» TASK ITEM
Write out once more the lines running from the top of the entries below to the line with "The Kohn–Sham gap", both ends included.

» INFORMATION SUPPLIED
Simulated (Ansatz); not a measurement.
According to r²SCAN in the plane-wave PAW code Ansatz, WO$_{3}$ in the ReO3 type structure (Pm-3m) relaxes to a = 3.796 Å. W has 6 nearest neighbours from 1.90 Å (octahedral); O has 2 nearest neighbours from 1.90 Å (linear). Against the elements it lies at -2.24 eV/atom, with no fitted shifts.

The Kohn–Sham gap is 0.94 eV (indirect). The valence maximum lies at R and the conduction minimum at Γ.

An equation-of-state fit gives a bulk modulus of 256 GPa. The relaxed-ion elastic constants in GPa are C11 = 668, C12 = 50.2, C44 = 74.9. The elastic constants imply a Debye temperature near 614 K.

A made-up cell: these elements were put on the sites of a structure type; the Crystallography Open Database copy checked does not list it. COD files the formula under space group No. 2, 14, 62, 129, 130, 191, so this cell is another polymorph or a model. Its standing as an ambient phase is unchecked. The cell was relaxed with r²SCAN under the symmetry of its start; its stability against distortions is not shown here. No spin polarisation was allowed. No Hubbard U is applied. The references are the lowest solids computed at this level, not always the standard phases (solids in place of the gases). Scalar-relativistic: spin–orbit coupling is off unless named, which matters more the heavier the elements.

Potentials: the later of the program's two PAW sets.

» WRITTEN RESPONSE
Simulated (Ansatz); not a measurement.
According to r²SCAN in the plane-wave PAW code Ansatz, WO$_{3}$ in the ReO3 type structure (Pm-3m) relaxes to a = 3.796 Å. W has 6 nearest neighbours from 1.90 Å (octahedral); O has 2 nearest neighbours from 1.90 Å (linear). Against the elements it lies at -2.24 eV/atom, with no fitted shifts.

The Kohn–Sham gap is 0.94 eV (indirect). The valence maximum lies at R and the conduction minimum at Γ.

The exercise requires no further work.